▶ [Material supplied]
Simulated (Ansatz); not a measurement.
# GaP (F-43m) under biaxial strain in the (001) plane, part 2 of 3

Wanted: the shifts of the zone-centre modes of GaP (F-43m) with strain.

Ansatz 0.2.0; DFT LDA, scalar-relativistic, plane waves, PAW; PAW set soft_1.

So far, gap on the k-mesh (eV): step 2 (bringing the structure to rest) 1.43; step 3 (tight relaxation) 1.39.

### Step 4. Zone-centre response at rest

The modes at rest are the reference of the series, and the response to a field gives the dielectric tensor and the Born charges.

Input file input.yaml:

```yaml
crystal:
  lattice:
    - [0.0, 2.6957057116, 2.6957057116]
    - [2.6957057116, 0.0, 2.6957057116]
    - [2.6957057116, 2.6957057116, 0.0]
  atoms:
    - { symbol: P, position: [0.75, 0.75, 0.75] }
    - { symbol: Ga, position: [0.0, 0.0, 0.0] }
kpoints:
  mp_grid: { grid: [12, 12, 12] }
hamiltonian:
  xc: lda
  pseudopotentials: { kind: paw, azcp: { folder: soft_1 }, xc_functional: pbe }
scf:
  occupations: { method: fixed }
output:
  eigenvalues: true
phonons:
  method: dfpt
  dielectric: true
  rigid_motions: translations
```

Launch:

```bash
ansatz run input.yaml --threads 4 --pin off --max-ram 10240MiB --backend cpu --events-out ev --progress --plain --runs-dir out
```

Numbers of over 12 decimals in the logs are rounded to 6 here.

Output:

▶ [Work request]
Your job is to print exactly the lines that run from the top of the entries through the line with "Ansatz 0.2.0; DFT", and no others.

▶ [Answer space]
Simulated (Ansatz); not a measurement.
# GaP (F-43m) under biaxial strain in the (001) plane, part 2 of 3

Wanted: the shifts of the zone-centre modes of GaP (F-43m) with strain.

Ansatz 0.2.0; DFT LDA, scalar-relativistic, plane waves, PAW; PAW set soft_1.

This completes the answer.